BRIEF = Copy the data exactly.

RECORD SET =
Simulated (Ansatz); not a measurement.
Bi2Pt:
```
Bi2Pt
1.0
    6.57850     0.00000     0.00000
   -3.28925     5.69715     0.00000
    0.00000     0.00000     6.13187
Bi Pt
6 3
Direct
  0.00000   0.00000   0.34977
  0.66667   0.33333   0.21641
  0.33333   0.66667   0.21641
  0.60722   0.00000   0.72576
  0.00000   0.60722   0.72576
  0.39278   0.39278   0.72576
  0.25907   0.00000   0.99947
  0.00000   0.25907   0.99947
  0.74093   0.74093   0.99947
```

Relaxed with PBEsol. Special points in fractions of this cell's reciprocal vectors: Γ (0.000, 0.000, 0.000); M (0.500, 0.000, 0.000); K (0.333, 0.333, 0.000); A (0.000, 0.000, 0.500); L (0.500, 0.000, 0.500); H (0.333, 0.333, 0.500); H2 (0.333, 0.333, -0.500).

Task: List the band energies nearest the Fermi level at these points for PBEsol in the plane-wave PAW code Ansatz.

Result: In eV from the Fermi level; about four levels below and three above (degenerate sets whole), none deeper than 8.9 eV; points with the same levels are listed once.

ANSWER SECTION =
Simulated (Ansatz); not a measurement.
Bi2Pt:
```
Bi2Pt
1.0
    6.57850     0.00000     0.00000
   -3.28925     5.69715     0.00000
    0.00000     0.00000     6.13187
Bi Pt
6 3
Direct
  0.00000   0.00000   0.34977
  0.66667   0.33333   0.21641
  0.33333   0.66667   0.21641
  0.60722   0.00000   0.72576
  0.00000   0.60722   0.72576
  0.39278   0.39278   0.72576
  0.25907   0.00000   0.99947
  0.00000   0.25907   0.99947
  0.74093   0.74093   0.99947
```

Relaxed with PBEsol. Special points in fractions of this cell's reciprocal vectors: Γ (0.000, 0.000, 0.000); M (0.500, 0.000, 0.000); K (0.333, 0.333, 0.000); A (0.000, 0.000, 0.500); L (0.500, 0.000, 0.500); H (0.333, 0.333, 0.500); H2 (0.333, 0.333, -0.500).

Task: List the band energies nearest the Fermi level at these points for PBEsol in the plane-wave PAW code Ansatz.

Result: In eV from the Fermi level; about four levels below and three above (degenerate sets whole), none deeper than 8.9 eV; points with the same levels are listed once.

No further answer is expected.